*** Opening Extracted entries ***
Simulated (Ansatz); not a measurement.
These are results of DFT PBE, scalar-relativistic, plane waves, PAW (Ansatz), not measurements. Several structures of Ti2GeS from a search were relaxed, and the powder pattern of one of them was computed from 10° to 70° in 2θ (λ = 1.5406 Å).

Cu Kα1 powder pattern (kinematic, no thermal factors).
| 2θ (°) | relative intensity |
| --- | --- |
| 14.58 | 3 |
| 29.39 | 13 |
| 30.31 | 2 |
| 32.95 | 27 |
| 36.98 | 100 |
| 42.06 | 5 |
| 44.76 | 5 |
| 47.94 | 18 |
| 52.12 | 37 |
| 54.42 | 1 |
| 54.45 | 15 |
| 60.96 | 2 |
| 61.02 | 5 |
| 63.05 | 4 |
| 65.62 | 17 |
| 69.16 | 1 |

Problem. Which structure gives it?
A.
*** Closing Extracted entries ***

Work item: Would you copy out all of the entries exactly?

Answer area:
Simulated (Ansatz); not a measurement.
These are results of DFT PBE, scalar-relativistic, plane waves, PAW (Ansatz), not measurements. Several structures of Ti2GeS from a search were relaxed, and the powder pattern of one of them was computed from 10° to 70° in 2θ (λ = 1.5406 Å).

Cu Kα1 powder pattern (kinematic, no thermal factors).
| 2θ (°) | relative intensity |
| --- | --- |
| 14.58 | 3 |
| 29.39 | 13 |
| 30.31 | 2 |
| 32.95 | 27 |
| 36.98 | 100 |
| 42.06 | 5 |
| 44.76 | 5 |
| 47.94 | 18 |
| 52.12 | 37 |
| 54.42 | 1 |
| 54.45 | 15 |
| 60.96 | 2 |
| 61.02 | 5 |
| 63.05 | 4 |
| 65.62 | 17 |
| 69.16 | 1 |

Problem. Which structure gives it?
A.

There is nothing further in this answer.